WORK REQUEST: Below are lines of data; restate word for word those running from the line containing "# Th2S2, a composed" to the line containing "Program: Ansatz 0.2.0", inclusive, and no others.

___

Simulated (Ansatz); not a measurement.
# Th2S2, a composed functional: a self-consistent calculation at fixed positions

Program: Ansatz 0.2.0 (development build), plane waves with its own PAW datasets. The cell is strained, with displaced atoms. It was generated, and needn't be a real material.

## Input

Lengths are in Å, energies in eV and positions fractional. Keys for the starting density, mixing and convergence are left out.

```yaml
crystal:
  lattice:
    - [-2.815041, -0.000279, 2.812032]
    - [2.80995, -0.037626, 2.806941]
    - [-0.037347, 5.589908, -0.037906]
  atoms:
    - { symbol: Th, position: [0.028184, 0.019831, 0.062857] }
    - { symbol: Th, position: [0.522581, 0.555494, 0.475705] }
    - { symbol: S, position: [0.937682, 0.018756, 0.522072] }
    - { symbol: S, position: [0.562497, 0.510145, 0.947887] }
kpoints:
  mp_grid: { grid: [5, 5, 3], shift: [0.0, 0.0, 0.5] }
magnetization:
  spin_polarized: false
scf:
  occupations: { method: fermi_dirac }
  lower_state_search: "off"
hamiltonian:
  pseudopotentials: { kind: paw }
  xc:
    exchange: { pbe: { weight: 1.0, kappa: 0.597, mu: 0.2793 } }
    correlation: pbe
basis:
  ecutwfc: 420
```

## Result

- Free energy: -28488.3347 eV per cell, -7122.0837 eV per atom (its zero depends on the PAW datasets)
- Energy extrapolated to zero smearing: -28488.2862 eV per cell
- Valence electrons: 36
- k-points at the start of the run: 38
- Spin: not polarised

___

PROBLEM SOLUTION:
# Th2S2, a composed functional: a self-consistent calculation at fixed positions

Program: Ansatz 0.2.0 (development build), plane waves with its own PAW datasets. The cell is strained, with displaced atoms. It was generated, and needn't be a real material.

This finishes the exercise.